▶ [DATASET EXTRACT]:
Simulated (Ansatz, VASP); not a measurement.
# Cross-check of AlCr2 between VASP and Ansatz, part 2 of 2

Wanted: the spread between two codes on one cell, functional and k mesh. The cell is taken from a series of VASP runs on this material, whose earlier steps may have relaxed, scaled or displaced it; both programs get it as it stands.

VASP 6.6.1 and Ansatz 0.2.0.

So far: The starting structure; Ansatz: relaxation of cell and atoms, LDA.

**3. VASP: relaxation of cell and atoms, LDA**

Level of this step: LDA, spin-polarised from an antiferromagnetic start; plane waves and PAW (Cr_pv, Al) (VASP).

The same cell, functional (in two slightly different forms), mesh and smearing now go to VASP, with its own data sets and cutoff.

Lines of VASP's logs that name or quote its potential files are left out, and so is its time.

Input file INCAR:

▶ [ASSIGNED TASK]:
Print out the whole of the material above exactly as it stands.

▶ [REPLY]:
Simulated (Ansatz, VASP); not a measurement.
# Cross-check of AlCr2 between VASP and Ansatz, part 2 of 2

Wanted: the spread between two codes on one cell, functional and k mesh. The cell is taken from a series of VASP runs on this material, whose earlier steps may have relaxed, scaled or displaced it; both programs get it as it stands.

VASP 6.6.1 and Ansatz 0.2.0.

So far: The starting structure; Ansatz: relaxation of cell and atoms, LDA.

**3. VASP: relaxation of cell and atoms, LDA**

Level of this step: LDA, spin-polarised from an antiferromagnetic start; plane waves and PAW (Cr_pv, Al) (VASP).

The same cell, functional (in two slightly different forms), mesh and smearing now go to VASP, with its own data sets and cutoff.

Lines of VASP's logs that name or quote its potential files are left out, and so is its time.

Input file INCAR:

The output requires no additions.